● Input data:
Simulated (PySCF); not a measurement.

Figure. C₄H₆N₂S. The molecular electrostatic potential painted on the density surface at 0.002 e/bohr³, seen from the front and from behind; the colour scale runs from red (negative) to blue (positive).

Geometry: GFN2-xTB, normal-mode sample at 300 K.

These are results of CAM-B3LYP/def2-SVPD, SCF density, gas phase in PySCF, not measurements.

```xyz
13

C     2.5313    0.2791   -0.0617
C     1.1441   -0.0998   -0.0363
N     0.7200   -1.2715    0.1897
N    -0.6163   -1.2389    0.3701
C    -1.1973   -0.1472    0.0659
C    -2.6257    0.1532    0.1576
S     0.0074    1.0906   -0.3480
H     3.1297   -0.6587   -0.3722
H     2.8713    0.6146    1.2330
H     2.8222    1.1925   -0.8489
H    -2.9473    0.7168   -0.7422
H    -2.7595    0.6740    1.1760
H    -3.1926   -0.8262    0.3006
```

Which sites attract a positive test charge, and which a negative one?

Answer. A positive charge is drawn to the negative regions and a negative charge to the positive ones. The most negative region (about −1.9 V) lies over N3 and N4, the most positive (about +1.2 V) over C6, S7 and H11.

● Activity:
Begin at the first line of the material and transcribe each line exactly. End with the line containing "Which sites attract", and give nothing else.

● Exercise response:
Simulated (PySCF); not a measurement.

Figure. C₄H₆N₂S. The molecular electrostatic potential painted on the density surface at 0.002 e/bohr³, seen from the front and from behind; the colour scale runs from red (negative) to blue (positive).

Geometry: GFN2-xTB, normal-mode sample at 300 K.

These are results of CAM-B3LYP/def2-SVPD, SCF density, gas phase in PySCF, not measurements.

```xyz
13

C     2.5313    0.2791   -0.0617
C     1.1441   -0.0998   -0.0363
N     0.7200   -1.2715    0.1897
N    -0.6163   -1.2389    0.3701
C    -1.1973   -0.1472    0.0659
C    -2.6257    0.1532    0.1576
S     0.0074    1.0906   -0.3480
H     3.1297   -0.6587   -0.3722
H     2.8713    0.6146    1.2330
H     2.8222    1.1925   -0.8489
H    -2.9473    0.7168   -0.7422
H    -2.7595    0.6740    1.1760
H    -3.1926   -0.8262    0.3006
```

Which sites attract a positive test charge, and which a negative one?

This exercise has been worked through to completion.